### WORK ITEM
Send back exactly the lines from the opening line of the records below through the one with "Strains are applied".

(DATASET RECORDS Opens)

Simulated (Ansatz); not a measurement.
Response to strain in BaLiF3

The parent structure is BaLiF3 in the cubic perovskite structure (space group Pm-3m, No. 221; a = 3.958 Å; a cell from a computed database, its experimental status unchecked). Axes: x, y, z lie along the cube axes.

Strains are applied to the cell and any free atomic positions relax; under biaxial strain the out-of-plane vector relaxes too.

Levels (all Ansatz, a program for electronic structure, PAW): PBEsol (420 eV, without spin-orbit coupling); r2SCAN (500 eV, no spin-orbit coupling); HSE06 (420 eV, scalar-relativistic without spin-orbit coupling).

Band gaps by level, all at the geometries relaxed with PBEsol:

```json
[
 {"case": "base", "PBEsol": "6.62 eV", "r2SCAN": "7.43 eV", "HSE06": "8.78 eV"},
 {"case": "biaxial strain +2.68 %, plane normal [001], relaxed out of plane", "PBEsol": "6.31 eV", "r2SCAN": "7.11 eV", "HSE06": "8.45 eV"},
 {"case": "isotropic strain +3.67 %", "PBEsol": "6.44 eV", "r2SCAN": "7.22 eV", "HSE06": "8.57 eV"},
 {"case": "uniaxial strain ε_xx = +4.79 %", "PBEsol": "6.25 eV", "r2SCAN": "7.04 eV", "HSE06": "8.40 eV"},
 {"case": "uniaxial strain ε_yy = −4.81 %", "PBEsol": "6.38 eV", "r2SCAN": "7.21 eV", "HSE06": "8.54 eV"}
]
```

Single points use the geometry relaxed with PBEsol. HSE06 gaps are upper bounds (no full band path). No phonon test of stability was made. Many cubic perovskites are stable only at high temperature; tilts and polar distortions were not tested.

(DATASET RECORDS Closes)

### WRITTEN REPLY
Simulated (Ansatz); not a measurement.
Response to strain in BaLiF3

The parent structure is BaLiF3 in the cubic perovskite structure (space group Pm-3m, No. 221; a = 3.958 Å; a cell from a computed database, its experimental status unchecked). Axes: x, y, z lie along the cube axes.

Strains are applied to the cell and any free atomic positions relax; under biaxial strain the out-of-plane vector relaxes too.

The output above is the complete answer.